-- WORK INSTRUCTION --
Transcribe exactly the lines that begin the material and continue through the line containing "Frames of a". Leave out whatever follows.

[EXCERPTED DATA — start]
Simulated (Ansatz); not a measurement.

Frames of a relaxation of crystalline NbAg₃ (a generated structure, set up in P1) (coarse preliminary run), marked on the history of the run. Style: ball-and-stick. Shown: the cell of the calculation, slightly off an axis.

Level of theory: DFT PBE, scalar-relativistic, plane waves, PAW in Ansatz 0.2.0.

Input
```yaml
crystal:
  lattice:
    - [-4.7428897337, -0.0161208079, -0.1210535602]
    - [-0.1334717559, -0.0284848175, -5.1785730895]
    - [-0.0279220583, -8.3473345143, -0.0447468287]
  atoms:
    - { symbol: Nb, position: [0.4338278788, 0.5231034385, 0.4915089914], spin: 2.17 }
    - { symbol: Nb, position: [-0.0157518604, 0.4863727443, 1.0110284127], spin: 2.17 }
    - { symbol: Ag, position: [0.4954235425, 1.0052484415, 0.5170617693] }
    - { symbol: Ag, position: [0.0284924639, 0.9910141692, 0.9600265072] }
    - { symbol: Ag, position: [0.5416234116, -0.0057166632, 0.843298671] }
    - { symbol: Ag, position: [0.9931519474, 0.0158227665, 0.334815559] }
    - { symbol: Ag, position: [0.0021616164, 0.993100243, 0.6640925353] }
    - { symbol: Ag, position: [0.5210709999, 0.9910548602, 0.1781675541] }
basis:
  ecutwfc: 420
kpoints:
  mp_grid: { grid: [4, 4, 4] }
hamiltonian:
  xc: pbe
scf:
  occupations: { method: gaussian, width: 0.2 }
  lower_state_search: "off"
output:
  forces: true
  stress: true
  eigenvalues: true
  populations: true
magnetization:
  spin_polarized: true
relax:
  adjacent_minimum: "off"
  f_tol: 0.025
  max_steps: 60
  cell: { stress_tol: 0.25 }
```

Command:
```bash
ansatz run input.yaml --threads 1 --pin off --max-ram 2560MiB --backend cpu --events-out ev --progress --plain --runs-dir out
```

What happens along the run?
[EXCERPTED DATA — finish]

-- ANSWER SPACE --
Simulated (Ansatz); not a measurement.

Frames of a relaxation of crystalline NbAg₃ (a generated structure, set up in P1) (coarse preliminary run), marked on the history of the run. Style: ball-and-stick. Shown: the cell of the calculation, slightly off an axis.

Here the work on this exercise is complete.